■ DATASET EXTRACT
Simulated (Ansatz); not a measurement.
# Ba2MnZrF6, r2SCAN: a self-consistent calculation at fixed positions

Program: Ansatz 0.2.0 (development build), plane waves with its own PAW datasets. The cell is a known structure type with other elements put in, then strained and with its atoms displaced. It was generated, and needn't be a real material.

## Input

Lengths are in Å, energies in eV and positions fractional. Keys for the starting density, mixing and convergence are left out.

■ WORK REQUEST
Repeat the listing above in full, exactly as given.

■ WORKED SOLUTION
Simulated (Ansatz); not a measurement.
# Ba2MnZrF6, r2SCAN: a self-consistent calculation at fixed positions

Program: Ansatz 0.2.0 (development build), plane waves with its own PAW datasets. The cell is a known structure type with other elements put in, then strained and with its atoms displaced. It was generated, and needn't be a real material.

## Input

Lengths are in Å, energies in eV and positions fractional. Keys for the starting density, mixing and convergence are left out.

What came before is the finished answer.